Reproduce only the top of the records, down to and including the line containing "Method: Kohn-Sham DFT".

◇ ◇ ◇ ◇ ◇

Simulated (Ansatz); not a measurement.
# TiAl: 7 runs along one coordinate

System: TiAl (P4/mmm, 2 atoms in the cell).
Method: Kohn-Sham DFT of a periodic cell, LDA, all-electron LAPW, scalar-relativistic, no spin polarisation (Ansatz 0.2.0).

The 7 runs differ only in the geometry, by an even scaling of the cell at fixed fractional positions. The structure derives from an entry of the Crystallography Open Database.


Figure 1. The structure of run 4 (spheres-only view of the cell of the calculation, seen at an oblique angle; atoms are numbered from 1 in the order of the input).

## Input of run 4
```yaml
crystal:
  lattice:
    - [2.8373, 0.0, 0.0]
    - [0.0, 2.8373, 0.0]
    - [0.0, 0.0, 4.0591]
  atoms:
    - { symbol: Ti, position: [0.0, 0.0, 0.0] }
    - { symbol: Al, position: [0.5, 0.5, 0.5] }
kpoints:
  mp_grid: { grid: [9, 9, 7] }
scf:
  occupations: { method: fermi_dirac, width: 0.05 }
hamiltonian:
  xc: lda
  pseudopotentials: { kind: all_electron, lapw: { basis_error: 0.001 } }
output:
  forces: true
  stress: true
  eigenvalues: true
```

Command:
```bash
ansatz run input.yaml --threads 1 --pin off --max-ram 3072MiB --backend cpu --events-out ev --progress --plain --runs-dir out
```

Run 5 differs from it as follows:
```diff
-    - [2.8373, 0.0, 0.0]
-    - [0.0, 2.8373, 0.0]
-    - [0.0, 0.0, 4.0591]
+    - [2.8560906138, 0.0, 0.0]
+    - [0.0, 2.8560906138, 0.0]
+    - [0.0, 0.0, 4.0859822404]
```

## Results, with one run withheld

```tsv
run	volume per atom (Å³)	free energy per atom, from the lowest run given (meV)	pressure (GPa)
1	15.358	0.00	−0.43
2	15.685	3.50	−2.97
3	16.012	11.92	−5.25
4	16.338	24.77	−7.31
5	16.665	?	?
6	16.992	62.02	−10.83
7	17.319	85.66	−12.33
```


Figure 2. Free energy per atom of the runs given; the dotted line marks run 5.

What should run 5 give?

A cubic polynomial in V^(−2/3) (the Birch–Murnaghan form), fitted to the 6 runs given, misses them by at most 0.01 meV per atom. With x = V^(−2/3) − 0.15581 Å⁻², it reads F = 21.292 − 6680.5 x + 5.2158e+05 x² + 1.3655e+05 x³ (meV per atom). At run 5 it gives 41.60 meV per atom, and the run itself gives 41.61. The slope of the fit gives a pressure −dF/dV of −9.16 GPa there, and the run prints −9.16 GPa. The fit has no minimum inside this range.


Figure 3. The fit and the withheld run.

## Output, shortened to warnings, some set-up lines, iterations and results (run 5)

◇ ◇ ◇ ◇ ◇

TASK SOLUTION:
Simulated (Ansatz); not a measurement.
# TiAl: 7 runs along one coordinate

System: TiAl (P4/mmm, 2 atoms in the cell).
Method: Kohn-Sham DFT of a periodic cell, LDA, all-electron LAPW, scalar-relativistic, no spin polarisation (Ansatz 0.2.0).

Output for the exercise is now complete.